Restate word for word the lines of the material below, from the line with "- Free energy: -27558.7325" to the line with "- Valence electrons: 67", both lines included, and no others.

——

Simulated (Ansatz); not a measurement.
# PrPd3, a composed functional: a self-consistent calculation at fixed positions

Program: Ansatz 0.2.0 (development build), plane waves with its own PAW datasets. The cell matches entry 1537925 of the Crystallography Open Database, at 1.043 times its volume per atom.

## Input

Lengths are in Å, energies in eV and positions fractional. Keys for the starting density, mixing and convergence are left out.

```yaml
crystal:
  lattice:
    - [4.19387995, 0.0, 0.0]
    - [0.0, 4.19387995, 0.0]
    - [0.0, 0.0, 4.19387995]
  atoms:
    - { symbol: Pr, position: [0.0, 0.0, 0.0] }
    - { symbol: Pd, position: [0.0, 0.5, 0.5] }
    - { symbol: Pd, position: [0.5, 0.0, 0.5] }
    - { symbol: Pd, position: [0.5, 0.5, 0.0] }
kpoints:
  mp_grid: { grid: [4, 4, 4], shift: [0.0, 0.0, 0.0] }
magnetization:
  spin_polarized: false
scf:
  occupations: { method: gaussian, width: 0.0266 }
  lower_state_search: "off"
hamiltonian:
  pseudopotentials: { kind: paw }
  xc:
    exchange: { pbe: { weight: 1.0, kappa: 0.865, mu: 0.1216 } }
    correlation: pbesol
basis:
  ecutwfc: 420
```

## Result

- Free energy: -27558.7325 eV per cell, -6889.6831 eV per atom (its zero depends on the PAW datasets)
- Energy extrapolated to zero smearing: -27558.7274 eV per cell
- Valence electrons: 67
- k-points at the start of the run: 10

——

Answer box:
- Free energy: -27558.7325 eV per cell, -6889.6831 eV per atom (its zero depends on the PAW datasets)
- Energy extrapolated to zero smearing: -27558.7274 eV per cell
- Valence electrons: 67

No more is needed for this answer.